### Work request
Print, in exact form, the lines below from the one containing "Energies count from" through the one containing "The cells in", and omit all others.

### Input data
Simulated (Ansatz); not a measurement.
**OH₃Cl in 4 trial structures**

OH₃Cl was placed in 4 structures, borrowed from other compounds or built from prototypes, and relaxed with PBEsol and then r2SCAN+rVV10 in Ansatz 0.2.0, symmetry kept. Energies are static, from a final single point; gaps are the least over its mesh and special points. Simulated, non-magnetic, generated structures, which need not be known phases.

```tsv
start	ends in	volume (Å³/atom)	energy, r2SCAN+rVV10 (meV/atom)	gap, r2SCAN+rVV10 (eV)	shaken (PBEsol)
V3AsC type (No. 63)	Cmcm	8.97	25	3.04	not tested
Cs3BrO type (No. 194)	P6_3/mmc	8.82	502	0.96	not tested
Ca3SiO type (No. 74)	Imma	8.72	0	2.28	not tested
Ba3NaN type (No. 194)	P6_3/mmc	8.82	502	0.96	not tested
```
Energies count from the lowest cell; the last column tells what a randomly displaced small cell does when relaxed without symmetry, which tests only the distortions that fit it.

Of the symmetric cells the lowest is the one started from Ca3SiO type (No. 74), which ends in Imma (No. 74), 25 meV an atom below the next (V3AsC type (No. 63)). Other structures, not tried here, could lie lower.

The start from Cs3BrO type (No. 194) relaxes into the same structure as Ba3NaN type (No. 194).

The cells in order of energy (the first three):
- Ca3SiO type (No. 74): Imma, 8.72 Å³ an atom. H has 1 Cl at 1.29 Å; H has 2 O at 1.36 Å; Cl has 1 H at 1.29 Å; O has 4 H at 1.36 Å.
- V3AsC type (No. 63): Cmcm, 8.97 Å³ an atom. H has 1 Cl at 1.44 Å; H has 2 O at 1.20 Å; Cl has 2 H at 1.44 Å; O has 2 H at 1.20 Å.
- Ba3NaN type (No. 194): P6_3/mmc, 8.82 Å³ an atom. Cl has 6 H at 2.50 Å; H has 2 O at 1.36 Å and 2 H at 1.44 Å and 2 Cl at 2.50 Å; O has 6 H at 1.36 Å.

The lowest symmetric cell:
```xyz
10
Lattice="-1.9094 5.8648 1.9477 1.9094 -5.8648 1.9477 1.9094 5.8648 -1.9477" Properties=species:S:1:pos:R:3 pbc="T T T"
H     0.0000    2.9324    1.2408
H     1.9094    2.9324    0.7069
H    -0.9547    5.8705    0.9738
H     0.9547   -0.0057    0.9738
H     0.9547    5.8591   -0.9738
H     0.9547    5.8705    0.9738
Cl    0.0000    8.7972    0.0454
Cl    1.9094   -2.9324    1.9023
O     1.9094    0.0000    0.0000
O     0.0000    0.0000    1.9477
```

### Your response
Energies count from the lowest cell; the last column tells what a randomly displaced small cell does when relaxed without symmetry, which tests only the distortions that fit it.

Of the symmetric cells the lowest is the one started from Ca3SiO type (No. 74), which ends in Imma (No. 74), 25 meV an atom below the next (V3AsC type (No. 63)). Other structures, not tried here, could lie lower.

The start from Cs3BrO type (No. 194) relaxes into the same structure as Ba3NaN type (No. 194).

The cells in order of energy (the first three):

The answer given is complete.